:: SUPPLIED ENTRIES ::
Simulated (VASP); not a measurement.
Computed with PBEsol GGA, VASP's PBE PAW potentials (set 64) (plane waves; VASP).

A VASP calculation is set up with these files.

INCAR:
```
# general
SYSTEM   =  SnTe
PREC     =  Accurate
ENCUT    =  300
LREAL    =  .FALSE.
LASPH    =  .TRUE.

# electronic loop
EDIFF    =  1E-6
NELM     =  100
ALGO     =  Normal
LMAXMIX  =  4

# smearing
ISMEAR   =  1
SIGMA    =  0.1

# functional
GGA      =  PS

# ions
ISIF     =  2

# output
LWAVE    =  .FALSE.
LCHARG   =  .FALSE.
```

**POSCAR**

:: ASSIGNMENT ::
Return every line of the material word for word.

:: TASK OUTPUT ::
Simulated (VASP); not a measurement.
Computed with PBEsol GGA, VASP's PBE PAW potentials (set 64) (plane waves; VASP).

A VASP calculation is set up with these files.

INCAR:
```
# general
SYSTEM   =  SnTe
PREC     =  Accurate
ENCUT    =  300
LREAL    =  .FALSE.
LASPH    =  .TRUE.

# electronic loop
EDIFF    =  1E-6
NELM     =  100
ALGO     =  Normal
LMAXMIX  =  4

# smearing
ISMEAR   =  1
SIGMA    =  0.1

# functional
GGA      =  PS

# ions
ISIF     =  2

# output
LWAVE    =  .FALSE.
LCHARG   =  .FALSE.
```

**POSCAR**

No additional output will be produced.